Data records:
◇ ◇ ◇ ◇ ◇

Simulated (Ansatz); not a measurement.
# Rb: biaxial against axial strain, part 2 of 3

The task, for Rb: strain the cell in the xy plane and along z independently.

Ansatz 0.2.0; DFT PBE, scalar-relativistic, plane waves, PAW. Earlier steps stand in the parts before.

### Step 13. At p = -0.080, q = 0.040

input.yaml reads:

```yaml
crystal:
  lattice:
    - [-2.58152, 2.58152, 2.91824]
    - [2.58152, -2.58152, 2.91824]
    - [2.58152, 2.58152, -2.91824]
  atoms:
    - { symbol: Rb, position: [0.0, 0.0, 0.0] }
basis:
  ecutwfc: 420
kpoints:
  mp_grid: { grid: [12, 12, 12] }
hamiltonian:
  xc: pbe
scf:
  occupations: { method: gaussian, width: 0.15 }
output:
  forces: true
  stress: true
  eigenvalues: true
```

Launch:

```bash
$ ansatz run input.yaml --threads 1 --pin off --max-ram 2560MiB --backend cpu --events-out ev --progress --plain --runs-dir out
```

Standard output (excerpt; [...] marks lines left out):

◇ ◇ ◇ ◇ ◇

Exercise: Give back every line of the data exactly.

Your response:
Simulated (Ansatz); not a measurement.
# Rb: biaxial against axial strain, part 2 of 3

The task, for Rb: strain the cell in the xy plane and along z independently.

Ansatz 0.2.0; DFT PBE, scalar-relativistic, plane waves, PAW. Earlier steps stand in the parts before.

### Step 13. At p = -0.080, q = 0.040

input.yaml reads:

```yaml
crystal:
  lattice:
    - [-2.58152, 2.58152, 2.91824]
    - [2.58152, -2.58152, 2.91824]
    - [2.58152, 2.58152, -2.91824]
  atoms:
    - { symbol: Rb, position: [0.0, 0.0, 0.0] }
basis:
  ecutwfc: 420
kpoints:
  mp_grid: { grid: [12, 12, 12] }
hamiltonian:
  xc: pbe
scf:
  occupations: { method: gaussian, width: 0.15 }
output:
  forces: true
  stress: true
  eigenvalues: true
```

Launch:

```bash
$ ansatz run input.yaml --threads 1 --pin off --max-ram 2560MiB --backend cpu --events-out ev --progress --plain --runs-dir out
```

Standard output (excerpt; [...] marks lines left out):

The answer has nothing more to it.